◆ ◆ ◆ ◆ ◆ ◆ ◆

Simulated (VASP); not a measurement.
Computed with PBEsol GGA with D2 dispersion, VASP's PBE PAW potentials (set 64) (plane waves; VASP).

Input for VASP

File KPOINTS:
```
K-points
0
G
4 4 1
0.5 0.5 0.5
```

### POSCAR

◆ ◆ ◆ ◆ ◆ ◆ ◆

# Activity
Write out every entry word for word.

# Worked solution
Simulated (VASP); not a measurement.
Computed with PBEsol GGA with D2 dispersion, VASP's PBE PAW potentials (set 64) (plane waves; VASP).

Input for VASP

File KPOINTS:
```
K-points
0
G
4 4 1
0.5 0.5 0.5
```

### POSCAR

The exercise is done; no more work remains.